* **ACTION ITEM**: Each entry should be written out once more, exactly as given below.

* **STUDY MATERIAL**:
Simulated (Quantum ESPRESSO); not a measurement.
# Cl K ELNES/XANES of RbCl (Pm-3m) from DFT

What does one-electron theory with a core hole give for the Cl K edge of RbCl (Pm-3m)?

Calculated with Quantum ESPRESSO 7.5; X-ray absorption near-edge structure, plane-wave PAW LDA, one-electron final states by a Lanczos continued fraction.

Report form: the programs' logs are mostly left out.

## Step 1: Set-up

* **PROBLEM SOLUTION**:
Simulated (Quantum ESPRESSO); not a measurement.
# Cl K ELNES/XANES of RbCl (Pm-3m) from DFT

What does one-electron theory with a core hole give for the Cl K edge of RbCl (Pm-3m)?

Calculated with Quantum ESPRESSO 7.5; X-ray absorption near-edge structure, plane-wave PAW LDA, one-electron final states by a Lanczos continued fraction.

Report form: the programs' logs are mostly left out.

## Step 1: Set-up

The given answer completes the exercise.